ASSIGNED TASK:
Give back, word for word, the lines in the listing below from the one holding "With the program's" down to the one holding "does it need?", both ends included.

RECORD EXTRACTS:
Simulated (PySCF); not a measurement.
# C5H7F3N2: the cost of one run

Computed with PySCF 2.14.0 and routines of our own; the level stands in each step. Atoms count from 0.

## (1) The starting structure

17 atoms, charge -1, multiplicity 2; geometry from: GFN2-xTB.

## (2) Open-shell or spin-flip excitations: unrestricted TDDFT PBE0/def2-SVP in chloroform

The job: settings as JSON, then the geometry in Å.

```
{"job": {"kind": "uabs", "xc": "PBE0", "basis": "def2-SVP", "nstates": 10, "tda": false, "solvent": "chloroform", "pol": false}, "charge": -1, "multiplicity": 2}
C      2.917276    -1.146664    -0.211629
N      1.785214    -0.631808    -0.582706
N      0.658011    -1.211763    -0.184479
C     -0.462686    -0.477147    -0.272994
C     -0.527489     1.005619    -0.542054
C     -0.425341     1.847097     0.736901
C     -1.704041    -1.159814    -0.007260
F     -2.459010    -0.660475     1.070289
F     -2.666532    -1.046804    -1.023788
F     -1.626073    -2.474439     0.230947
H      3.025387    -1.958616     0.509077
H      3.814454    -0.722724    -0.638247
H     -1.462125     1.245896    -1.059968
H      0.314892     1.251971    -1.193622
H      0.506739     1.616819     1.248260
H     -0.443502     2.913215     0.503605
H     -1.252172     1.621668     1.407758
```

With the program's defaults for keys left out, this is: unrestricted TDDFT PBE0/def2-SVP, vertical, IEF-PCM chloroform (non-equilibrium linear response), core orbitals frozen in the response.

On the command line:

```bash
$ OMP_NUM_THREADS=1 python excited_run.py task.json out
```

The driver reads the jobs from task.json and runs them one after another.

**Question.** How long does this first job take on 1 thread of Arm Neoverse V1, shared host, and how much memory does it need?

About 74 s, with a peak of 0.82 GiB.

RESPONSE AREA:
With the program's defaults for keys left out, this is: unrestricted TDDFT PBE0/def2-SVP, vertical, IEF-PCM chloroform (non-equilibrium linear response), core orbitals frozen in the response.

On the command line:

```bash
$ OMP_NUM_THREADS=1 python excited_run.py task.json out
```

The driver reads the jobs from task.json and runs them one after another.

**Question.** How long does this first job take on 1 thread of Arm Neoverse V1, shared host, and how much memory does it need?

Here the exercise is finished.